<<<<

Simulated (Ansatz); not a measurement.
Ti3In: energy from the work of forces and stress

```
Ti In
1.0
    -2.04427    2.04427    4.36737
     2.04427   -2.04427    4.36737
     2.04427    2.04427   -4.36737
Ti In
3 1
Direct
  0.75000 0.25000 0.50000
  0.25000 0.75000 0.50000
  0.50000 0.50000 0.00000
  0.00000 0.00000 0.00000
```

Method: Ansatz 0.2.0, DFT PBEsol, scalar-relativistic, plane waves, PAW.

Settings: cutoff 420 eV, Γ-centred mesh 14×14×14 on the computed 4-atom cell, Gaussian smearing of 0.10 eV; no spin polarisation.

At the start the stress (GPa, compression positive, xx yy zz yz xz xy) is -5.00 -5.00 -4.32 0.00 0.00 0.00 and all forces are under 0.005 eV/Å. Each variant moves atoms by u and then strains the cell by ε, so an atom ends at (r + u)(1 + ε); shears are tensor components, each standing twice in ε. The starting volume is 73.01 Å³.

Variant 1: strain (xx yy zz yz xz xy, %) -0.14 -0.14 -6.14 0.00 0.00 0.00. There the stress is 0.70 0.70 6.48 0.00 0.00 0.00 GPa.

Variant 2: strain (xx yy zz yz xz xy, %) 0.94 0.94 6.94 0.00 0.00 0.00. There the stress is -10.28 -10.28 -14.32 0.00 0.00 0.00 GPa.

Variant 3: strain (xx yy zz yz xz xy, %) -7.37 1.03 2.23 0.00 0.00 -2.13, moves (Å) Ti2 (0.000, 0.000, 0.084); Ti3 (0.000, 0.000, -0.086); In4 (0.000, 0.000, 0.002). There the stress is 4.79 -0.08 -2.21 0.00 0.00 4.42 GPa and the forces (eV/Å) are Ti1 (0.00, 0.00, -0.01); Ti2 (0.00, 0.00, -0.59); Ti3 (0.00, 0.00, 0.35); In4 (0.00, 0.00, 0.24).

>>>>

Work item: Look back at the data above. Transcribe exactly the lines starting at the line that contains "Ti3In: energy from" and ending at the line that contains "Variant 2: strain".

Answer space:
Ti3In: energy from the work of forces and stress

```
Ti In
1.0
    -2.04427    2.04427    4.36737
     2.04427   -2.04427    4.36737
     2.04427    2.04427   -4.36737
Ti In
3 1
Direct
  0.75000 0.25000 0.50000
  0.25000 0.75000 0.50000
  0.50000 0.50000 0.00000
  0.00000 0.00000 0.00000
```

Method: Ansatz 0.2.0, DFT PBEsol, scalar-relativistic, plane waves, PAW.

Settings: cutoff 420 eV, Γ-centred mesh 14×14×14 on the computed 4-atom cell, Gaussian smearing of 0.10 eV; no spin polarisation.

At the start the stress (GPa, compression positive, xx yy zz yz xz xy) is -5.00 -5.00 -4.32 0.00 0.00 0.00 and all forces are under 0.005 eV/Å. Each variant moves atoms by u and then strains the cell by ε, so an atom ends at (r + u)(1 + ε); shears are tensor components, each standing twice in ε. The starting volume is 73.01 Å³.

Variant 1: strain (xx yy zz yz xz xy, %) -0.14 -0.14 -6.14 0.00 0.00 0.00. There the stress is 0.70 0.70 6.48 0.00 0.00 0.00 GPa.

Variant 2: strain (xx yy zz yz xz xy, %) 0.94 0.94 6.94 0.00 0.00 0.00. There the stress is -10.28 -10.28 -14.32 0.00 0.00 0.00 GPa.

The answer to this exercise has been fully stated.